** Work order **
Copy verbatim the block of lines in the entries below whose first line contains "For small ε, τ" and whose last line contains "In a metal these". Leave out all other lines.

** Raw data **
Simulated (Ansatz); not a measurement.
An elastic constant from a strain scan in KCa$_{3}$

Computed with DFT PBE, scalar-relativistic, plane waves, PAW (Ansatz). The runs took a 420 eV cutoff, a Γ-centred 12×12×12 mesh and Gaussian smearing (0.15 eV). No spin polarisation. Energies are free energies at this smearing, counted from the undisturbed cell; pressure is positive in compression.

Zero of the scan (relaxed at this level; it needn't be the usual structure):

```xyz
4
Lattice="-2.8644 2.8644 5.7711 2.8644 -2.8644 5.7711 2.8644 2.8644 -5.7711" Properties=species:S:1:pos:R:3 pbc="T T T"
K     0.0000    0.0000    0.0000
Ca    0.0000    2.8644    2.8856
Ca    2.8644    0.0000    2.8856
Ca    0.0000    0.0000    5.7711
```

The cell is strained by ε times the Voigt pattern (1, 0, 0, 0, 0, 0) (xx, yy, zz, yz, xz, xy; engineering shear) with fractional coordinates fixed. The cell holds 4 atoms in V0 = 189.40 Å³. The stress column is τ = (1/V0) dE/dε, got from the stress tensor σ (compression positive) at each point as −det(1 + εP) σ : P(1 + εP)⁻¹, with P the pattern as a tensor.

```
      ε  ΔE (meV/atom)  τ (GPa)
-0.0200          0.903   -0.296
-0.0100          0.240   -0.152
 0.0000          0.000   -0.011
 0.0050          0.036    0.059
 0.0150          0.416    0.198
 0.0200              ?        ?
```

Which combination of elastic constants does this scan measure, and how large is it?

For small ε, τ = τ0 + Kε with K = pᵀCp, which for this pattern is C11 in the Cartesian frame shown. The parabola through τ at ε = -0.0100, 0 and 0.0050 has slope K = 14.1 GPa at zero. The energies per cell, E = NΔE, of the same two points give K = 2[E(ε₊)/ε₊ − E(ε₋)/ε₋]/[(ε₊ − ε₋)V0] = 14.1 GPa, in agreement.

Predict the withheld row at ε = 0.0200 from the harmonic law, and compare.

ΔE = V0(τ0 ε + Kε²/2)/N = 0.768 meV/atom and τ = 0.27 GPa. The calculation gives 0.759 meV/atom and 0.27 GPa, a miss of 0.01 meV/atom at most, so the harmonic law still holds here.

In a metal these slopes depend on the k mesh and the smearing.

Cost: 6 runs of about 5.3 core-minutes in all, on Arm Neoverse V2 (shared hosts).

** Worked solution **
For small ε, τ = τ0 + Kε with K = pᵀCp, which for this pattern is C11 in the Cartesian frame shown. The parabola through τ at ε = -0.0100, 0 and 0.0050 has slope K = 14.1 GPa at zero. The energies per cell, E = NΔE, of the same two points give K = 2[E(ε₊)/ε₊ − E(ε₋)/ε₋]/[(ε₊ − ε₋)V0] = 14.1 GPa, in agreement.

Predict the withheld row at ε = 0.0200 from the harmonic law, and compare.

ΔE = V0(τ0 ε + Kε²/2)/N = 0.768 meV/atom and τ = 0.27 GPa. The calculation gives 0.759 meV/atom and 0.27 GPa, a miss of 0.01 meV/atom at most, so the harmonic law still holds here.

In a metal these slopes depend on the k mesh and the smearing.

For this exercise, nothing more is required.